*WORK REQUEST*.
Retype the entries in full, exactly.

*SUPPLIED MATERIAL*.
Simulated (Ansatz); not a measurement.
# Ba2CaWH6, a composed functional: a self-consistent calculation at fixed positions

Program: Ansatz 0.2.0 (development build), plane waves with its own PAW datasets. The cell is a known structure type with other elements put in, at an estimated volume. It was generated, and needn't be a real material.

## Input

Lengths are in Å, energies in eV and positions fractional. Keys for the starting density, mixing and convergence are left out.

*EXERCISE RESULT*.
Simulated (Ansatz); not a measurement.
# Ba2CaWH6, a composed functional: a self-consistent calculation at fixed positions

Program: Ansatz 0.2.0 (development build), plane waves with its own PAW datasets. The cell is a known structure type with other elements put in, at an estimated volume. It was generated, and needn't be a real material.

## Input

Lengths are in Å, energies in eV and positions fractional. Keys for the starting density, mixing and convergence are left out.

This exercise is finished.